__________________________________________________

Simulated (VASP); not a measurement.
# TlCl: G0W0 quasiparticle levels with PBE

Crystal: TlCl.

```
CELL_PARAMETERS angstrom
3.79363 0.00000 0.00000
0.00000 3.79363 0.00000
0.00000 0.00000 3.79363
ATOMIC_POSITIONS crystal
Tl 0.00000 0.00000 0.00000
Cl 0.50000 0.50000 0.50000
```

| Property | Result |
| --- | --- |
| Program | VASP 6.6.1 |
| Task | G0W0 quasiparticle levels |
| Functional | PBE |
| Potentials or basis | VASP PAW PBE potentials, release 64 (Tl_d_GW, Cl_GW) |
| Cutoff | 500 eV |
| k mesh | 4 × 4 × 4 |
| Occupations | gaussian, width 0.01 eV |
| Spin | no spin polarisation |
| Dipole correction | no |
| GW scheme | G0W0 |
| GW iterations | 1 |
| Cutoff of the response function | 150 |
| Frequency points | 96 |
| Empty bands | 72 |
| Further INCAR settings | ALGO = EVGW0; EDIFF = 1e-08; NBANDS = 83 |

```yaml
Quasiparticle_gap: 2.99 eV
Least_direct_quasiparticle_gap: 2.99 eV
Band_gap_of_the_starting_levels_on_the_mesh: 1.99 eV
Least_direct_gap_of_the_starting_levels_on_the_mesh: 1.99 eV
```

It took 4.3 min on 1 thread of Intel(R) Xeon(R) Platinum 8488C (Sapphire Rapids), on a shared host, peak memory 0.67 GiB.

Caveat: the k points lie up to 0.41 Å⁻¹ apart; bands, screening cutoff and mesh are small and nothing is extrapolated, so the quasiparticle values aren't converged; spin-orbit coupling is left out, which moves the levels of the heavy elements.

__________________________________________________

[WORK REQUEST]
Output, unchanged, the lines of the listing above from the first one through the one holding "iterations | 1 |". Leave out every line after it.

[ANSWER BOX]
Simulated (VASP); not a measurement.
# TlCl: G0W0 quasiparticle levels with PBE

Crystal: TlCl.

```
CELL_PARAMETERS angstrom
3.79363 0.00000 0.00000
0.00000 3.79363 0.00000
0.00000 0.00000 3.79363
ATOMIC_POSITIONS crystal
Tl 0.00000 0.00000 0.00000
Cl 0.50000 0.50000 0.50000
```

| Property | Result |
| --- | --- |
| Program | VASP 6.6.1 |
| Task | G0W0 quasiparticle levels |
| Functional | PBE |
| Potentials or basis | VASP PAW PBE potentials, release 64 (Tl_d_GW, Cl_GW) |
| Cutoff | 500 eV |
| k mesh | 4 × 4 × 4 |
| Occupations | gaussian, width 0.01 eV |
| Spin | no spin polarisation |
| Dipole correction | no |
| GW scheme | G0W0 |
| GW iterations | 1 |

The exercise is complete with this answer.